= Beginning of Section =

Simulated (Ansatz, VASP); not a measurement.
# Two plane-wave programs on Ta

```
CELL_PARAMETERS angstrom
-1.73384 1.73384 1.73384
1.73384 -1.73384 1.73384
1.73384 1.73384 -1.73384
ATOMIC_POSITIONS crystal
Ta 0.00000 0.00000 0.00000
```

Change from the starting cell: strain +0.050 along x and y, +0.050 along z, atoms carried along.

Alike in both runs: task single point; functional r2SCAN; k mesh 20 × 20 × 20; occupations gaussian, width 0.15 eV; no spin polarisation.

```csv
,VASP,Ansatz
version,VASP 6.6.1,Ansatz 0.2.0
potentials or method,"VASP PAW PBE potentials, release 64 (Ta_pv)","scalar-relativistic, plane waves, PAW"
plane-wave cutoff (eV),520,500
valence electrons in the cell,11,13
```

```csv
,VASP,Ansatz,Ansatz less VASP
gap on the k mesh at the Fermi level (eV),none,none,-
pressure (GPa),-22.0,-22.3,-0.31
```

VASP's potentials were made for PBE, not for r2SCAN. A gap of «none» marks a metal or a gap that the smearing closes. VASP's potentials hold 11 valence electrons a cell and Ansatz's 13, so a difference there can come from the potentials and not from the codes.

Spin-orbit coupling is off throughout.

= End of Section =

REQUIREMENT
Quote exactly the first line of the data and every line after it through the one holding "VASP's potentials were".

RESULT
Simulated (Ansatz, VASP); not a measurement.
# Two plane-wave programs on Ta

```
CELL_PARAMETERS angstrom
-1.73384 1.73384 1.73384
1.73384 -1.73384 1.73384
1.73384 1.73384 -1.73384
ATOMIC_POSITIONS crystal
Ta 0.00000 0.00000 0.00000
```

Change from the starting cell: strain +0.050 along x and y, +0.050 along z, atoms carried along.

Alike in both runs: task single point; functional r2SCAN; k mesh 20 × 20 × 20; occupations gaussian, width 0.15 eV; no spin polarisation.

```csv
,VASP,Ansatz
version,VASP 6.6.1,Ansatz 0.2.0
potentials or method,"VASP PAW PBE potentials, release 64 (Ta_pv)","scalar-relativistic, plane waves, PAW"
plane-wave cutoff (eV),520,500
valence electrons in the cell,11,13
```

```csv
,VASP,Ansatz,Ansatz less VASP
gap on the k mesh at the Fermi level (eV),none,none,-
pressure (GPa),-22.0,-22.3,-0.31
```

VASP's potentials were made for PBE, not for r2SCAN. A gap of «none» marks a metal or a gap that the smearing closes. VASP's potentials hold 11 valence electrons a cell and Ansatz's 13, so a difference there can come from the potentials and not from the codes.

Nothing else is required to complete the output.